§ **WORK REQUEST**:
The data should be restated word for word, in full.

§ **INFORMATION PROVIDED**:
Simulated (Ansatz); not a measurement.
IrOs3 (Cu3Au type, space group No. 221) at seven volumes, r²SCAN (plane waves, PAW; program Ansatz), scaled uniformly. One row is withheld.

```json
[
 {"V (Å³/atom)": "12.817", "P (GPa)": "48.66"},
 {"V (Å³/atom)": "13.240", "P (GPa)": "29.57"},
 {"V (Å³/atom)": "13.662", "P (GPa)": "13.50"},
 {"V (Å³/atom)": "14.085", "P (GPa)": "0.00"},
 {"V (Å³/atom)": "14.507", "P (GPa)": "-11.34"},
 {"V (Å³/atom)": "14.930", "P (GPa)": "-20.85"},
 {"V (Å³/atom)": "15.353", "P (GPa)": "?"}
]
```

§ **ANSWER BOX**:
Simulated (Ansatz); not a measurement.
IrOs3 (Cu3Au type, space group No. 221) at seven volumes, r²SCAN (plane waves, PAW; program Ansatz), scaled uniformly. One row is withheld.

```json
[
 {"V (Å³/atom)": "12.817", "P (GPa)": "48.66"},
 {"V (Å³/atom)": "13.240", "P (GPa)": "29.57"},
 {"V (Å³/atom)": "13.662", "P (GPa)": "13.50"},
 {"V (Å³/atom)": "14.085", "P (GPa)": "0.00"},
 {"V (Å³/atom)": "14.507", "P (GPa)": "-11.34"},
 {"V (Å³/atom)": "14.930", "P (GPa)": "-20.85"},
 {"V (Å³/atom)": "15.353", "P (GPa)": "?"}
]
```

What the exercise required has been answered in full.